* [Required action] Up to and including the line with "How far do the", please reproduce the lines below exactly, beginning with the first.

* [Excerpted data]
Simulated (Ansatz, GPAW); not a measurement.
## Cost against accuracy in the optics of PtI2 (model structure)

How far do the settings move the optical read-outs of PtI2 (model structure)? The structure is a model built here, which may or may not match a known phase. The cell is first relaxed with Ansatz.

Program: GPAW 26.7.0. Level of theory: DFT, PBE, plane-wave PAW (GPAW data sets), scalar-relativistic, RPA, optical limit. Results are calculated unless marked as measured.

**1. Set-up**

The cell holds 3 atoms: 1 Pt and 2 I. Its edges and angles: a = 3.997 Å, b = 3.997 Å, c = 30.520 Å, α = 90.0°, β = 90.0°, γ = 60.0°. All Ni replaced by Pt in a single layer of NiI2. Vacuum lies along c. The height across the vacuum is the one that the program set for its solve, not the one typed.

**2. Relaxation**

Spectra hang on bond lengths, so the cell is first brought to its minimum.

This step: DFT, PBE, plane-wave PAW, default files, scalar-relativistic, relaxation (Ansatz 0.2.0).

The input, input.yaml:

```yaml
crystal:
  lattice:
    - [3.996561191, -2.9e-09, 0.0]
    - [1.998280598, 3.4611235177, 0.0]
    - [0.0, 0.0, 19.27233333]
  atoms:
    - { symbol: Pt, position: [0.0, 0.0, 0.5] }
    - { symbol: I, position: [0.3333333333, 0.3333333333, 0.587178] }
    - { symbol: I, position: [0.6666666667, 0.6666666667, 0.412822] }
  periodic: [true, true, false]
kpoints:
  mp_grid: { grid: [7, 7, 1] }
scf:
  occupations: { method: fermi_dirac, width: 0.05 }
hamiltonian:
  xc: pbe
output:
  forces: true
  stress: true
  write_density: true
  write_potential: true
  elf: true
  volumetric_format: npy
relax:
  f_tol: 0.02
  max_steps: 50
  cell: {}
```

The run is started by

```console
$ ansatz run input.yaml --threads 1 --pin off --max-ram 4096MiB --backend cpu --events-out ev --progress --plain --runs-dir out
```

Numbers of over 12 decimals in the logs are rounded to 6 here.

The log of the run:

* [Your response]
Simulated (Ansatz, GPAW); not a measurement.
## Cost against accuracy in the optics of PtI2 (model structure)

How far do the settings move the optical read-outs of PtI2 (model structure)? The structure is a model built here, which may or may not match a known phase. The cell is first relaxed with Ansatz.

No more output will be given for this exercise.